◆ **ACTIVITY**: Write out only the opening lines of the entries, through the line with "Cell and atoms are relaxed at each pressure.".

(DATASET CONTENT begins)

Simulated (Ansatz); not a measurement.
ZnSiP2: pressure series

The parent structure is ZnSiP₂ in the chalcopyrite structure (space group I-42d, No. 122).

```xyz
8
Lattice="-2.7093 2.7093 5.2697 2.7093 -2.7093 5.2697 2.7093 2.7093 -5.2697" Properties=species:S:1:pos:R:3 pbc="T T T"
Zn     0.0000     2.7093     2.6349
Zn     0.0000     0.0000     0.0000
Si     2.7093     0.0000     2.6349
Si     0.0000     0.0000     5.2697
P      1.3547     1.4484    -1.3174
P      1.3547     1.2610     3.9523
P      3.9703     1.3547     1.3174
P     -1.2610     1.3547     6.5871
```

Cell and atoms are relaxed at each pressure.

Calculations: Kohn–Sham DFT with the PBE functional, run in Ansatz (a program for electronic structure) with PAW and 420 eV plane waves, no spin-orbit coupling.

(DATASET CONTENT ends)

◆ **ANSWER AREA**:
Simulated (Ansatz); not a measurement.
ZnSiP2: pressure series

The parent structure is ZnSiP₂ in the chalcopyrite structure (space group I-42d, No. 122).

```xyz
8
Lattice="-2.7093 2.7093 5.2697 2.7093 -2.7093 5.2697 2.7093 2.7093 -5.2697" Properties=species:S:1:pos:R:3 pbc="T T T"
Zn     0.0000     2.7093     2.6349
Zn     0.0000     0.0000     0.0000
Si     2.7093     0.0000     2.6349
Si     0.0000     0.0000     5.2697
P      1.3547     1.4484    -1.3174
P      1.3547     1.2610     3.9523
P      3.9703     1.3547     1.3174
P     -1.2610     1.3547     6.5871
```

Cell and atoms are relaxed at each pressure.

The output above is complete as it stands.